## Work order
Copy exactly the stretch of data below from the line with "For the test" through the line with "Task: Is the", including both of those lines.

[Opening Provided information section]

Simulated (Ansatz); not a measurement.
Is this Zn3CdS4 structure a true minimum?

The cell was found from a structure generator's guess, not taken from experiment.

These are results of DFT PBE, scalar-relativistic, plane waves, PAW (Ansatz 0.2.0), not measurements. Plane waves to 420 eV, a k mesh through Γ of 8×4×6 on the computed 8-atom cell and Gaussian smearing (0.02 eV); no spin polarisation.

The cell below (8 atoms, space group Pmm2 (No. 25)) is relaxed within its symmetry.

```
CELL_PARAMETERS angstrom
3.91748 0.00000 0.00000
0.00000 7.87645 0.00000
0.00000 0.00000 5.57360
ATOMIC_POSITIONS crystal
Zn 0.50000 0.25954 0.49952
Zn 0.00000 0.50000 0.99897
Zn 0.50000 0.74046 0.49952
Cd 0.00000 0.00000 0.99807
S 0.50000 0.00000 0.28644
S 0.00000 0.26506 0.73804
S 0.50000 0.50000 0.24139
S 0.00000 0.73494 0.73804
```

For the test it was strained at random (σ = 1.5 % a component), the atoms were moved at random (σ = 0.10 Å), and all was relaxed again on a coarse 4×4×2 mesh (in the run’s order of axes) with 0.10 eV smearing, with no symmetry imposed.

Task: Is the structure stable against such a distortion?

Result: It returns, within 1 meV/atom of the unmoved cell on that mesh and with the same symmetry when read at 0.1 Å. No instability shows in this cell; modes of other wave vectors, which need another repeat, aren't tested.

[Closing Provided information section]

## Task answer
For the test it was strained at random (σ = 1.5 % a component), the atoms were moved at random (σ = 0.10 Å), and all was relaxed again on a coarse 4×4×2 mesh (in the run’s order of axes) with 0.10 eV smearing, with no symmetry imposed.

Task: Is the structure stable against such a distortion?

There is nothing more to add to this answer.